→ Extracted information:
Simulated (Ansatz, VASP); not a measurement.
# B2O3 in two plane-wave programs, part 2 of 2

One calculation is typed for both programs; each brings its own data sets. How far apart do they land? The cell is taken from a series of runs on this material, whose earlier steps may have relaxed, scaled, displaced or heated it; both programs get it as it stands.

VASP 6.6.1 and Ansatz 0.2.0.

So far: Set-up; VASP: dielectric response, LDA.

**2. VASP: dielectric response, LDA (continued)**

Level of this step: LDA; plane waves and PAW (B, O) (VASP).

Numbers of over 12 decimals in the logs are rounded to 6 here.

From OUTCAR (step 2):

→ Work item: Copy word for word the stretch of entries above from the line that has "So far: Set-up;" through the line that has "Numbers of over", both ends included, and nothing outside it.

→ Solution:
So far: Set-up; VASP: dielectric response, LDA.

**2. VASP: dielectric response, LDA (continued)**

Level of this step: LDA; plane waves and PAW (B, O) (VASP).

Numbers of over 12 decimals in the logs are rounded to 6 here.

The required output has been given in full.